------ Extracted information

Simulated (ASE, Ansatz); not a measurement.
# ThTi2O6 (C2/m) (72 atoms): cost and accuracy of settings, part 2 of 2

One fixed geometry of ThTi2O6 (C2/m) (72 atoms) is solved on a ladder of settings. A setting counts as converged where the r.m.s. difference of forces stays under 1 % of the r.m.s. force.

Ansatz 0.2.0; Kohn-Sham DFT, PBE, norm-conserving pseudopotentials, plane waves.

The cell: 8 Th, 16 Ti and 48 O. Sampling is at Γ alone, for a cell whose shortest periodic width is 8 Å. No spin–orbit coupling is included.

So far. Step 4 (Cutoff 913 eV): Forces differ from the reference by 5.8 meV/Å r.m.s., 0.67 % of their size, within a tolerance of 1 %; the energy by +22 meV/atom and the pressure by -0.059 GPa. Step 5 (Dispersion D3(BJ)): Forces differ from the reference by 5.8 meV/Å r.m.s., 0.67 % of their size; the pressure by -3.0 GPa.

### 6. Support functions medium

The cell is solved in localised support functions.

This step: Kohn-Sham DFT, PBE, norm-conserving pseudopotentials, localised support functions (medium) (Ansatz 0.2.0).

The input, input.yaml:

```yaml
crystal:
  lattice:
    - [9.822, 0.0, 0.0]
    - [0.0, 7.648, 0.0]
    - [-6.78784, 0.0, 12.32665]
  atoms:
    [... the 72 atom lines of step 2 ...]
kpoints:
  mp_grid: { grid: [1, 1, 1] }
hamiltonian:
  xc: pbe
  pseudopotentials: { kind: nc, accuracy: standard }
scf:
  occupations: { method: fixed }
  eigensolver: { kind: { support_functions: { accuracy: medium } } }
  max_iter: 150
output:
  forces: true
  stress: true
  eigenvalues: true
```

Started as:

------------

- **Assignment**
Lines from the start of the material above through the line containing "The cell is" are to be duplicated exactly, and only those.

- **Exercise result**
Simulated (ASE, Ansatz); not a measurement.
# ThTi2O6 (C2/m) (72 atoms): cost and accuracy of settings, part 2 of 2

One fixed geometry of ThTi2O6 (C2/m) (72 atoms) is solved on a ladder of settings. A setting counts as converged where the r.m.s. difference of forces stays under 1 % of the r.m.s. force.

Ansatz 0.2.0; Kohn-Sham DFT, PBE, norm-conserving pseudopotentials, plane waves.

The cell: 8 Th, 16 Ti and 48 O. Sampling is at Γ alone, for a cell whose shortest periodic width is 8 Å. No spin–orbit coupling is included.

So far. Step 4 (Cutoff 913 eV): Forces differ from the reference by 5.8 meV/Å r.m.s., 0.67 % of their size, within a tolerance of 1 %; the energy by +22 meV/atom and the pressure by -0.059 GPa. Step 5 (Dispersion D3(BJ)): Forces differ from the reference by 5.8 meV/Å r.m.s., 0.67 % of their size; the pressure by -3.0 GPa.

### 6. Support functions medium

The cell is solved in localised support functions.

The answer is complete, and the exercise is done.